———

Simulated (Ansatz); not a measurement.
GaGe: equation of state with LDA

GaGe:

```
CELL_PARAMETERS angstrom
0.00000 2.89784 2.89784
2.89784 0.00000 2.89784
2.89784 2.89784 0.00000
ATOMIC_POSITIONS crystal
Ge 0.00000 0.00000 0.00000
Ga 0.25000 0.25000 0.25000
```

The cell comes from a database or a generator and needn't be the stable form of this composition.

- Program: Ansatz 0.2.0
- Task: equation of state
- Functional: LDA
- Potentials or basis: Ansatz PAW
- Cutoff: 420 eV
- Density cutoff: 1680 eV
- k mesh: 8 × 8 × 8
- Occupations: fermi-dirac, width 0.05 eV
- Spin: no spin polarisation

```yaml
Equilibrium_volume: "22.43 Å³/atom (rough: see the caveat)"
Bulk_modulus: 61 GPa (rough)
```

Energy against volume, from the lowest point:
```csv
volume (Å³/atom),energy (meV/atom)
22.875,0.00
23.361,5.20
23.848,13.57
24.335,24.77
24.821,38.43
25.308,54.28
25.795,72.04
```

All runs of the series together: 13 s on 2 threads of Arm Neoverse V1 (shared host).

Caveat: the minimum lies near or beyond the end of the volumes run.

———

● Assignment:
Print only the lines from the top of the data above down to the line holding "- k mesh: 8 × 8 × 8", inclusive.

● Solution:
Simulated (Ansatz); not a measurement.
GaGe: equation of state with LDA

GaGe:

```
CELL_PARAMETERS angstrom
0.00000 2.89784 2.89784
2.89784 0.00000 2.89784
2.89784 2.89784 0.00000
ATOMIC_POSITIONS crystal
Ge 0.00000 0.00000 0.00000
Ga 0.25000 0.25000 0.25000
```

The cell comes from a database or a generator and needn't be the stable form of this composition.

- Program: Ansatz 0.2.0
- Task: equation of state
- Functional: LDA
- Potentials or basis: Ansatz PAW
- Cutoff: 420 eV
- Density cutoff: 1680 eV
- k mesh: 8 × 8 × 8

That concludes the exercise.